* Required action
Give back the full listing exactly as written.

━━━ Source information ━━━

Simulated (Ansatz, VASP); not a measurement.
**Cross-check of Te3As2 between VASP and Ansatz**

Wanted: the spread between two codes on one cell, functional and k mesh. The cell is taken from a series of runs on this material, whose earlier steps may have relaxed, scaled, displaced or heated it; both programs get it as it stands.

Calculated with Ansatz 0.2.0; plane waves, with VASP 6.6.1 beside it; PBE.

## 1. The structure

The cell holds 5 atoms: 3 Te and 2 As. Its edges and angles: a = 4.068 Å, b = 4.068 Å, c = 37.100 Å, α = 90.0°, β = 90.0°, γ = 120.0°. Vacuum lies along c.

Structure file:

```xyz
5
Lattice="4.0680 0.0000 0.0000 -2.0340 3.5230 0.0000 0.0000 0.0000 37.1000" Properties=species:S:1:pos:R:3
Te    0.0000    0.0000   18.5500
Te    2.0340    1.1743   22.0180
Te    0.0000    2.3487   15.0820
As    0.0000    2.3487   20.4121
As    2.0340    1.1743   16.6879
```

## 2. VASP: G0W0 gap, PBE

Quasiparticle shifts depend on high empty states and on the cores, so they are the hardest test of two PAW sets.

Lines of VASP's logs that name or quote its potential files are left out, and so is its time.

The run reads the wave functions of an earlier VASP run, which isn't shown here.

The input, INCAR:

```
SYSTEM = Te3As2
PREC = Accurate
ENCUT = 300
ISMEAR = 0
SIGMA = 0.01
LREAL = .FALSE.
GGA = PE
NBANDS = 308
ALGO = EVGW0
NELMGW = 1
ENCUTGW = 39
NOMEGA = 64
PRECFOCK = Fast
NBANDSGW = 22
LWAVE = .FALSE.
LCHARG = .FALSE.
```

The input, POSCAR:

━━━

* Written response
Simulated (Ansatz, VASP); not a measurement.
**Cross-check of Te3As2 between VASP and Ansatz**

Wanted: the spread between two codes on one cell, functional and k mesh. The cell is taken from a series of runs on this material, whose earlier steps may have relaxed, scaled, displaced or heated it; both programs get it as it stands.

Calculated with Ansatz 0.2.0; plane waves, with VASP 6.6.1 beside it; PBE.

## 1. The structure

The cell holds 5 atoms: 3 Te and 2 As. Its edges and angles: a = 4.068 Å, b = 4.068 Å, c = 37.100 Å, α = 90.0°, β = 90.0°, γ = 120.0°. Vacuum lies along c.

Structure file:

```xyz
5
Lattice="4.0680 0.0000 0.0000 -2.0340 3.5230 0.0000 0.0000 0.0000 37.1000" Properties=species:S:1:pos:R:3
Te    0.0000    0.0000   18.5500
Te    2.0340    1.1743   22.0180
Te    0.0000    2.3487   15.0820
As    0.0000    2.3487   20.4121
As    2.0340    1.1743   16.6879
```

## 2. VASP: G0W0 gap, PBE

Quasiparticle shifts depend on high empty states and on the cores, so they are the hardest test of two PAW sets.

Lines of VASP's logs that name or quote its potential files are left out, and so is its time.

The run reads the wave functions of an earlier VASP run, which isn't shown here.

The input, INCAR:

```
SYSTEM = Te3As2
PREC = Accurate
ENCUT = 300
ISMEAR = 0
SIGMA = 0.01
LREAL = .FALSE.
GGA = PE
NBANDS = 308
ALGO = EVGW0
NELMGW = 1
ENCUTGW = 39
NOMEGA = 64
PRECFOCK = Fast
NBANDSGW = 22
LWAVE = .FALSE.
LCHARG = .FALSE.
```

The input, POSCAR:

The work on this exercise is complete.